> **ACTION ITEM**
From the entries below, reproduce exactly the line containing "# Varying the input for Fe", the line containing "Settings here are", and every line in between, with nothing added.

> **DATASET CONTENT**
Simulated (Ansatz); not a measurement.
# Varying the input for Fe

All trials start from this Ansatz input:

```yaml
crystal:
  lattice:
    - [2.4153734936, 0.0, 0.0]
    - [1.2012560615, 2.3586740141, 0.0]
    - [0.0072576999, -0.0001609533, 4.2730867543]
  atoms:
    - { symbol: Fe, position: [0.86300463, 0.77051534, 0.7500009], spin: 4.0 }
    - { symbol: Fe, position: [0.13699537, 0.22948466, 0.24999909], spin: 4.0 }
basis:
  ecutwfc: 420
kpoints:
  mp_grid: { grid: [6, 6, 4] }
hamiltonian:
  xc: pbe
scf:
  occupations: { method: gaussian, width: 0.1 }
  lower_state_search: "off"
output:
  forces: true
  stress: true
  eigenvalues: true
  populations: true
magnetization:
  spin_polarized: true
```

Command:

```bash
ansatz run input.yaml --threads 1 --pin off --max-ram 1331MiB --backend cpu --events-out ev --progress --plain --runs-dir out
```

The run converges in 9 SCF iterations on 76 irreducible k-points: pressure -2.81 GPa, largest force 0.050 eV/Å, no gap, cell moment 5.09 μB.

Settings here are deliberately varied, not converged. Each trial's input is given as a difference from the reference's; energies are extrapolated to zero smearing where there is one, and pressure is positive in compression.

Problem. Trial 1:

> **ANSWER BOX**
# Varying the input for Fe

All trials start from this Ansatz input:

```yaml
crystal:
  lattice:
    - [2.4153734936, 0.0, 0.0]
    - [1.2012560615, 2.3586740141, 0.0]
    - [0.0072576999, -0.0001609533, 4.2730867543]
  atoms:
    - { symbol: Fe, position: [0.86300463, 0.77051534, 0.7500009], spin: 4.0 }
    - { symbol: Fe, position: [0.13699537, 0.22948466, 0.24999909], spin: 4.0 }
basis:
  ecutwfc: 420
kpoints:
  mp_grid: { grid: [6, 6, 4] }
hamiltonian:
  xc: pbe
scf:
  occupations: { method: gaussian, width: 0.1 }
  lower_state_search: "off"
output:
  forces: true
  stress: true
  eigenvalues: true
  populations: true
magnetization:
  spin_polarized: true
```

Command:

```bash
ansatz run input.yaml --threads 1 --pin off --max-ram 1331MiB --backend cpu --events-out ev --progress --plain --runs-dir out
```

The run converges in 9 SCF iterations on 76 irreducible k-points: pressure -2.81 GPa, largest force 0.050 eV/Å, no gap, cell moment 5.09 μB.

Settings here are deliberately varied, not converged. Each trial's input is given as a difference from the reference's; energies are extrapolated to zero smearing where there is one, and pressure is positive in compression.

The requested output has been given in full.